Information provided
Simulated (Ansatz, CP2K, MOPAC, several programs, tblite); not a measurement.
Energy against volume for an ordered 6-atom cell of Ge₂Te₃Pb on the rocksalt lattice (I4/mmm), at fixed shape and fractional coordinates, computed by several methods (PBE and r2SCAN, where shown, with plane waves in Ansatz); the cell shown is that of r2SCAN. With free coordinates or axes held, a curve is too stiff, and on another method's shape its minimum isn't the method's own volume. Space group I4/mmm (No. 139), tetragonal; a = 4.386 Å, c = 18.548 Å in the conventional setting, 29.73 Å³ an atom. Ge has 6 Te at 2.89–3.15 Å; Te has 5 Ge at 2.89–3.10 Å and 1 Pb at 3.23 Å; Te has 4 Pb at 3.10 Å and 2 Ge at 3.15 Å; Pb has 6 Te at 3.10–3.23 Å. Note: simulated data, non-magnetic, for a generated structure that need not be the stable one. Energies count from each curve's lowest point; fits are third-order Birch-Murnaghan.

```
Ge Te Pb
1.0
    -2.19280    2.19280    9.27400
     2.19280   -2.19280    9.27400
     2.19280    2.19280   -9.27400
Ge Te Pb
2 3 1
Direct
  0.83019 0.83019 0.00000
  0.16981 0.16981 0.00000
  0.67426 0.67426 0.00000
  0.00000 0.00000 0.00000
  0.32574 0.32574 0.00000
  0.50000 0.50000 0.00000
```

Activity
Supply the entire listing above again, word for word.

Task output
Simulated (Ansatz, CP2K, MOPAC, several programs, tblite); not a measurement.
Energy against volume for an ordered 6-atom cell of Ge₂Te₃Pb on the rocksalt lattice (I4/mmm), at fixed shape and fractional coordinates, computed by several methods (PBE and r2SCAN, where shown, with plane waves in Ansatz); the cell shown is that of r2SCAN. With free coordinates or axes held, a curve is too stiff, and on another method's shape its minimum isn't the method's own volume. Space group I4/mmm (No. 139), tetragonal; a = 4.386 Å, c = 18.548 Å in the conventional setting, 29.73 Å³ an atom. Ge has 6 Te at 2.89–3.15 Å; Te has 5 Ge at 2.89–3.10 Å and 1 Pb at 3.23 Å; Te has 4 Pb at 3.10 Å and 2 Ge at 3.15 Å; Pb has 6 Te at 3.10–3.23 Å. Note: simulated data, non-magnetic, for a generated structure that need not be the stable one. Energies count from each curve's lowest point; fits are third-order Birch-Murnaghan.

```
Ge Te Pb
1.0
    -2.19280    2.19280    9.27400
     2.19280   -2.19280    9.27400
     2.19280    2.19280   -9.27400
Ge Te Pb
2 3 1
Direct
  0.83019 0.83019 0.00000
  0.16981 0.16981 0.00000
  0.67426 0.67426 0.00000
  0.00000 0.00000 0.00000
  0.32574 0.32574 0.00000
  0.50000 0.50000 0.00000
```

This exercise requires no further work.